Available data =
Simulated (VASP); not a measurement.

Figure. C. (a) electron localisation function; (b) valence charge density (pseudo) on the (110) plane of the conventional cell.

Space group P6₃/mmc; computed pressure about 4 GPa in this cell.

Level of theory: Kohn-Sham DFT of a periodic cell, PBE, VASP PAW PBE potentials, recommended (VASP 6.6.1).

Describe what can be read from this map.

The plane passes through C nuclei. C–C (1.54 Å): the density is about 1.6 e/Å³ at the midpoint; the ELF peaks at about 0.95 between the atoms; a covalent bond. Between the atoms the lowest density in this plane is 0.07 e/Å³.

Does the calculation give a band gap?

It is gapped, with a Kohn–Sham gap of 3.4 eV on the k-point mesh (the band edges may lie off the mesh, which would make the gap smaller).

Work instruction = Set the lines down exactly, from the first line of the records to the line where "Level of theory: Kohn-Sham" appears, with both ends kept.

Answer space =
Simulated (VASP); not a measurement.

Figure. C. (a) electron localisation function; (b) valence charge density (pseudo) on the (110) plane of the conventional cell.

Space group P6₃/mmc; computed pressure about 4 GPa in this cell.

Level of theory: Kohn-Sham DFT of a periodic cell, PBE, VASP PAW PBE potentials, recommended (VASP 6.6.1).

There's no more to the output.